::: EXTRACTED DATA :::

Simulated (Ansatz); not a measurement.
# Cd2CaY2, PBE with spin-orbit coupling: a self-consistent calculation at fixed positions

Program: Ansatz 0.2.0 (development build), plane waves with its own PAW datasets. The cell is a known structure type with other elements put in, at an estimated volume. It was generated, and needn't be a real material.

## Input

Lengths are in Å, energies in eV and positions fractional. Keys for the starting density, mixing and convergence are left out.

:::

» **ASSIGNED TASK**: Return the material above unaltered. Include every line.

» **EXERCISE OUTPUT**:
Simulated (Ansatz); not a measurement.
# Cd2CaY2, PBE with spin-orbit coupling: a self-consistent calculation at fixed positions

Program: Ansatz 0.2.0 (development build), plane waves with its own PAW datasets. The cell is a known structure type with other elements put in, at an estimated volume. It was generated, and needn't be a real material.

## Input

Lengths are in Å, energies in eV and positions fractional. Keys for the starting density, mixing and convergence are left out.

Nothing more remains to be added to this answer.